--- --- ---
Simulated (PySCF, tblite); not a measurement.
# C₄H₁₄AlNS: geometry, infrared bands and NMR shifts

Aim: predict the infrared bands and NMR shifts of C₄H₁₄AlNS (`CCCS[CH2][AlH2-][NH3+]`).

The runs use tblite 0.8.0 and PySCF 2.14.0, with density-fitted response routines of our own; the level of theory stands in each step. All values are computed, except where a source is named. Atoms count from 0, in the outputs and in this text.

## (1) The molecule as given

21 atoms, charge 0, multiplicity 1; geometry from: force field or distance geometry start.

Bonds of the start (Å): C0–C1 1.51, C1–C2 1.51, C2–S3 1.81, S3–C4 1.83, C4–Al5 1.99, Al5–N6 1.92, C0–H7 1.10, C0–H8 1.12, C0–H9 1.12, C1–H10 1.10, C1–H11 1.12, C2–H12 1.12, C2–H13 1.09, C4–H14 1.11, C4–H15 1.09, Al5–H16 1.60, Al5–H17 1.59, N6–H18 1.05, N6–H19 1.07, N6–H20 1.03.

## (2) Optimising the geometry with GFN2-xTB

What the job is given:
--- --- ---

**Required action:** Restate, word for word and with nothing added, the lines from the beginning of the records above through the line that contains "21 atoms, charge".

**Written answer:**
Simulated (PySCF, tblite); not a measurement.
# C₄H₁₄AlNS: geometry, infrared bands and NMR shifts

Aim: predict the infrared bands and NMR shifts of C₄H₁₄AlNS (`CCCS[CH2][AlH2-][NH3+]`).

The runs use tblite 0.8.0 and PySCF 2.14.0, with density-fitted response routines of our own; the level of theory stands in each step. All values are computed, except where a source is named. Atoms count from 0, in the outputs and in this text.

## (1) The molecule as given

21 atoms, charge 0, multiplicity 1; geometry from: force field or distance geometry start.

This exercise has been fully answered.